Work task: Instruction for the data below: set down exactly the lines from the line with "With Ansatz 0.2.0, Python API." to the line with "Total energies depend", inclusive, and no others.

Data extract:
● ● ● ●
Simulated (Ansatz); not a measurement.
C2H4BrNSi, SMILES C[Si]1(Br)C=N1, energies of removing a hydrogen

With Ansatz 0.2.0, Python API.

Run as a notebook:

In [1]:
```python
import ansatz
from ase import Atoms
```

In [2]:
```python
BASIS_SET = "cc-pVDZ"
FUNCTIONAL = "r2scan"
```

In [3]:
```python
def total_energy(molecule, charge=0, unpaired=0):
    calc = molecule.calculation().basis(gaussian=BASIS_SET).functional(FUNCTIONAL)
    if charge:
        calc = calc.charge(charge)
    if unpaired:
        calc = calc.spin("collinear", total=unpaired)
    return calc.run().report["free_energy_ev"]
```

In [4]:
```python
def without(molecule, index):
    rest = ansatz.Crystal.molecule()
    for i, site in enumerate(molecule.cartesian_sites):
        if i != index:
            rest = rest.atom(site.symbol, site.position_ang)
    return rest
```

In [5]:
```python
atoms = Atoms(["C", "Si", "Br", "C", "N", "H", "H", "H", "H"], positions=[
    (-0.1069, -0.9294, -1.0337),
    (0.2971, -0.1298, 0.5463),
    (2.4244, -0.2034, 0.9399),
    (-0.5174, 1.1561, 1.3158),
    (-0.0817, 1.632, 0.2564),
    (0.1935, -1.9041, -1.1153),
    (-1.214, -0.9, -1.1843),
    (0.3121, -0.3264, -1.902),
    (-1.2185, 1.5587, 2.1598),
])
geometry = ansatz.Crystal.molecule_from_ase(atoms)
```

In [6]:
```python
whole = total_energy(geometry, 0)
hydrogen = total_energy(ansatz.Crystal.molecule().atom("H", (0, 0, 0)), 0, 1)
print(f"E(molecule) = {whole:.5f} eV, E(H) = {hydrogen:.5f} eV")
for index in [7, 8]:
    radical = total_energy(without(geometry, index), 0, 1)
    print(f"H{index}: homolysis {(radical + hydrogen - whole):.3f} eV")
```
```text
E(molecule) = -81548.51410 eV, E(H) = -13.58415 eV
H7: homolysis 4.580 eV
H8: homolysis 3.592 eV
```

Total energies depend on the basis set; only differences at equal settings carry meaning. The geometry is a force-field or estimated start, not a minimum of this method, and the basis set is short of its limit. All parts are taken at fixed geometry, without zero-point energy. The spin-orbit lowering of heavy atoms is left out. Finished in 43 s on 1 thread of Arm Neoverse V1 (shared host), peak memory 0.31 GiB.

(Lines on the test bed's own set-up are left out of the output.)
● ● ● ●

Task solution:
With Ansatz 0.2.0, Python API.

Run as a notebook:

In [1]:
```python
import ansatz
from ase import Atoms
```

In [2]:
```python
BASIS_SET = "cc-pVDZ"
FUNCTIONAL = "r2scan"
```

In [3]:
```python
def total_energy(molecule, charge=0, unpaired=0):
    calc = molecule.calculation().basis(gaussian=BASIS_SET).functional(FUNCTIONAL)
    if charge:
        calc = calc.charge(charge)
    if unpaired:
        calc = calc.spin("collinear", total=unpaired)
    return calc.run().report["free_energy_ev"]
```

In [4]:
```python
def without(molecule, index):
    rest = ansatz.Crystal.molecule()
    for i, site in enumerate(molecule.cartesian_sites):
        if i != index:
            rest = rest.atom(site.symbol, site.position_ang)
    return rest
```

In [5]:
```python
atoms = Atoms(["C", "Si", "Br", "C", "N", "H", "H", "H", "H"], positions=[
    (-0.1069, -0.9294, -1.0337),
    (0.2971, -0.1298, 0.5463),
    (2.4244, -0.2034, 0.9399),
    (-0.5174, 1.1561, 1.3158),
    (-0.0817, 1.632, 0.2564),
    (0.1935, -1.9041, -1.1153),
    (-1.214, -0.9, -1.1843),
    (0.3121, -0.3264, -1.902),
    (-1.2185, 1.5587, 2.1598),
])
geometry = ansatz.Crystal.molecule_from_ase(atoms)
```

In [6]:
```python
whole = total_energy(geometry, 0)
hydrogen = total_energy(ansatz.Crystal.molecule().atom("H", (0, 0, 0)), 0, 1)
print(f"E(molecule) = {whole:.5f} eV, E(H) = {hydrogen:.5f} eV")
for index in [7, 8]:
    radical = total_energy(without(geometry, index), 0, 1)
    print(f"H{index}: homolysis {(radical + hydrogen - whole):.3f} eV")
```
```text
E(molecule) = -81548.51410 eV, E(H) = -13.58415 eV
H7: homolysis 4.580 eV
H8: homolysis 3.592 eV
```

Total energies depend on the basis set; only differences at equal settings carry meaning. The geometry is a force-field or estimated start, not a minimum of this method, and the basis set is short of its limit. All parts are taken at fixed geometry, without zero-point energy. The spin-orbit lowering of heavy atoms is left out. Finished in 43 s on 1 thread of Arm Neoverse V1 (shared host), peak memory 0.31 GiB.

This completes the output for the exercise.